Work request: The material below must be output exactly, line for line.

Listed entries START
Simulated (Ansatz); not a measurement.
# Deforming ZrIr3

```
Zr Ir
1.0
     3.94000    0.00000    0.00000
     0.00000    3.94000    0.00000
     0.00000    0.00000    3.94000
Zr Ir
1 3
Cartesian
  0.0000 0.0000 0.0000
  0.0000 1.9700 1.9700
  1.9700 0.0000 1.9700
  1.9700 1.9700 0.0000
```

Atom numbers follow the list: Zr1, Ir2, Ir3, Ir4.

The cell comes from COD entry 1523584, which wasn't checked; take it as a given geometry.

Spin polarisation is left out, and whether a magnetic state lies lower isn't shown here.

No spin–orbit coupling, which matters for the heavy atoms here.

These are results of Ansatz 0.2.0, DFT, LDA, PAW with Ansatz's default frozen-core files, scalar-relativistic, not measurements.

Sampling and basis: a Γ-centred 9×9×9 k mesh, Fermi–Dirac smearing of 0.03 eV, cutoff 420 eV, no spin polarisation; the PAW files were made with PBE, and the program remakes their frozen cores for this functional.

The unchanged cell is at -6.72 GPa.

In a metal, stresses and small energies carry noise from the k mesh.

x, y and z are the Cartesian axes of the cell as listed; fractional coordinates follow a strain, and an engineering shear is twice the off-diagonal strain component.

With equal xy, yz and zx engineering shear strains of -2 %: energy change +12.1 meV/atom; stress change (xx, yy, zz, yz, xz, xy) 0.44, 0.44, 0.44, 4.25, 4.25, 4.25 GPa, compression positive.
Listed entries END

Expected answer:
Simulated (Ansatz); not a measurement.
# Deforming ZrIr3

```
Zr Ir
1.0
     3.94000    0.00000    0.00000
     0.00000    3.94000    0.00000
     0.00000    0.00000    3.94000
Zr Ir
1 3
Cartesian
  0.0000 0.0000 0.0000
  0.0000 1.9700 1.9700
  1.9700 0.0000 1.9700
  1.9700 1.9700 0.0000
```

Atom numbers follow the list: Zr1, Ir2, Ir3, Ir4.

The cell comes from COD entry 1523584, which wasn't checked; take it as a given geometry.

Spin polarisation is left out, and whether a magnetic state lies lower isn't shown here.

No spin–orbit coupling, which matters for the heavy atoms here.

These are results of Ansatz 0.2.0, DFT, LDA, PAW with Ansatz's default frozen-core files, scalar-relativistic, not measurements.

Sampling and basis: a Γ-centred 9×9×9 k mesh, Fermi–Dirac smearing of 0.03 eV, cutoff 420 eV, no spin polarisation; the PAW files were made with PBE, and the program remakes their frozen cores for this functional.

The unchanged cell is at -6.72 GPa.

In a metal, stresses and small energies carry noise from the k mesh.

x, y and z are the Cartesian axes of the cell as listed; fractional coordinates follow a strain, and an engineering shear is twice the off-diagonal strain component.

With equal xy, yz and zx engineering shear strains of -2 %: energy change +12.1 meV/atom; stress change (xx, yy, zz, yz, xz, xy) 0.44, 0.44, 0.44, 4.25, 4.25, 4.25 GPa, compression positive.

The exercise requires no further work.